- **Exercise**
Take the material below and reproduce, word for word, only the lines from the line with "(eV) | none |" through the line with "does VASP return?".

########
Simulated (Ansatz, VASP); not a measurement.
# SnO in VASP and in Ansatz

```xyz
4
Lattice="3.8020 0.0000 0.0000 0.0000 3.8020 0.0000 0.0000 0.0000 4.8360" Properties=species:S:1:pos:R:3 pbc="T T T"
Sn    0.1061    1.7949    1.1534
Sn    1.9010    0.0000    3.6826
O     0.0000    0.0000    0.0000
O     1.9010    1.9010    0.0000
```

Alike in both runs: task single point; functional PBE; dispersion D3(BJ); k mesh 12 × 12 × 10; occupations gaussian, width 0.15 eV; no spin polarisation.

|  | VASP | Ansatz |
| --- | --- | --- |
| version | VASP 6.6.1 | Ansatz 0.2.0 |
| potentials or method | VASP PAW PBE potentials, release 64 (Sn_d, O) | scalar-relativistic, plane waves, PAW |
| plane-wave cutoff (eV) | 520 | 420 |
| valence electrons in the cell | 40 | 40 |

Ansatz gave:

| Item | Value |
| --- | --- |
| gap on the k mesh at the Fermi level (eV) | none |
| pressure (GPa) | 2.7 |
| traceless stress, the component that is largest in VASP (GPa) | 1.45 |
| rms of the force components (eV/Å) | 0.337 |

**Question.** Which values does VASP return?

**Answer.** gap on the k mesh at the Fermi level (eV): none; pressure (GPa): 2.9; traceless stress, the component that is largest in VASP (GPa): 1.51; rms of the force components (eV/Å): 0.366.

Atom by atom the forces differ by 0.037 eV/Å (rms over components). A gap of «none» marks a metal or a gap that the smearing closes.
########

- **Your response**
| gap on the k mesh at the Fermi level (eV) | none |
| pressure (GPa) | 2.7 |
| traceless stress, the component that is largest in VASP (GPa) | 1.45 |
| rms of the force components (eV/Å) | 0.337 |

**Question.** Which values does VASP return?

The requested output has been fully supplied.